> **ASSIGNMENT**
Output the data word for word. Begin at its first line and end at the line with "Computed geometry: GFN2-xTB".

> **DATA EXTRACTS**

BEGIN

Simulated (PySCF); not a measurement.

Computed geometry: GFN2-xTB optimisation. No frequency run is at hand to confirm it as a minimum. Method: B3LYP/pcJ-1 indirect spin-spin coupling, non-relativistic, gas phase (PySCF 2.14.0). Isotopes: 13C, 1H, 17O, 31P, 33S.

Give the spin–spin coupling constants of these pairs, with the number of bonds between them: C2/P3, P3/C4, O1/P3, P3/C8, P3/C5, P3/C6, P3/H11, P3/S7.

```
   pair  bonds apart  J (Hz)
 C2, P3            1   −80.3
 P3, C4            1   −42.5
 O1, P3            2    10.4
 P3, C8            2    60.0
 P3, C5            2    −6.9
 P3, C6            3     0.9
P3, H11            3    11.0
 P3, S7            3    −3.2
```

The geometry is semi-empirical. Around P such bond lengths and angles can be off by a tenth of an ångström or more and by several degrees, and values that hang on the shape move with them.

END

> **TASK RESPONSE**
Simulated (PySCF); not a measurement.

Computed geometry: GFN2-xTB optimisation. No frequency run is at hand to confirm it as a minimum. Method: B3LYP/pcJ-1 indirect spin-spin coupling, non-relativistic, gas phase (PySCF 2.14.0). Isotopes: 13C, 1H, 17O, 31P, 33S.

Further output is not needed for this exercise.